■ DATA LISTING
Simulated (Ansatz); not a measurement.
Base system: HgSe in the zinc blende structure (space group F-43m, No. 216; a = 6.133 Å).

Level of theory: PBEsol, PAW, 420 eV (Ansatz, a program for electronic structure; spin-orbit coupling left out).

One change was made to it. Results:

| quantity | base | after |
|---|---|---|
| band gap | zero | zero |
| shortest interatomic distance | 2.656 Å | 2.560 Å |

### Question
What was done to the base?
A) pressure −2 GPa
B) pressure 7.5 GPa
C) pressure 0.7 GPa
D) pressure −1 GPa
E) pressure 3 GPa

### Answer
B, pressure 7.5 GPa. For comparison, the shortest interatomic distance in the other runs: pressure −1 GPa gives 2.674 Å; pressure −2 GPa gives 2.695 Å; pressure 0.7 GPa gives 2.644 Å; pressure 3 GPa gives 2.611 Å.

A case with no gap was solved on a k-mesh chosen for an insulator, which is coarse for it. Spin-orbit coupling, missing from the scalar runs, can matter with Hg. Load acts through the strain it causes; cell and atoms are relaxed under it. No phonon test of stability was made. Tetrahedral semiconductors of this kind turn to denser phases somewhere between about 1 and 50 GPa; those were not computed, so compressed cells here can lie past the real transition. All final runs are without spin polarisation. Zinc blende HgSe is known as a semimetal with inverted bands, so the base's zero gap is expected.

■ WORK ORDER
Write out every entry word for word.

■ WRITTEN RESPONSE
Simulated (Ansatz); not a measurement.
Base system: HgSe in the zinc blende structure (space group F-43m, No. 216; a = 6.133 Å).

Level of theory: PBEsol, PAW, 420 eV (Ansatz, a program for electronic structure; spin-orbit coupling left out).

One change was made to it. Results:

| quantity | base | after |
|---|---|---|
| band gap | zero | zero |
| shortest interatomic distance | 2.656 Å | 2.560 Å |

### Question
What was done to the base?
A) pressure −2 GPa
B) pressure 7.5 GPa
C) pressure 0.7 GPa
D) pressure −1 GPa
E) pressure 3 GPa

### Answer
B, pressure 7.5 GPa. For comparison, the shortest interatomic distance in the other runs: pressure −1 GPa gives 2.674 Å; pressure −2 GPa gives 2.695 Å; pressure 0.7 GPa gives 2.644 Å; pressure 3 GPa gives 2.611 Å.

A case with no gap was solved on a k-mesh chosen for an insulator, which is coarse for it. Spin-orbit coupling, missing from the scalar runs, can matter with Hg. Load acts through the strain it causes; cell and atoms are relaxed under it. No phonon test of stability was made. Tetrahedral semiconductors of this kind turn to denser phases somewhere between about 1 and 50 GPa; those were not computed, so compressed cells here can lie past the real transition. All final runs are without spin polarisation. Zinc blende HgSe is known as a semimetal with inverted bands, so the base's zero gap is expected.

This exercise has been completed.